## ENTRIES SUPPLIED
--- --- ---

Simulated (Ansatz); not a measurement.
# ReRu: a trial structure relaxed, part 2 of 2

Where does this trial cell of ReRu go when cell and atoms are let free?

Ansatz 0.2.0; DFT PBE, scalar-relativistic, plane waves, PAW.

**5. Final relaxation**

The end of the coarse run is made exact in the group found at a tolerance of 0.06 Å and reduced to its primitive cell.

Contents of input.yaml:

--- --- ---

## WORK ORDER
All of the data above needs to be retyped exactly, with each line as it stands.

## EXERCISE ANSWER
Simulated (Ansatz); not a measurement.
# ReRu: a trial structure relaxed, part 2 of 2

Where does this trial cell of ReRu go when cell and atoms are let free?

Ansatz 0.2.0; DFT PBE, scalar-relativistic, plane waves, PAW.

**5. Final relaxation**

The end of the coarse run is made exact in the group found at a tolerance of 0.06 Å and reduced to its primitive cell.

Contents of input.yaml:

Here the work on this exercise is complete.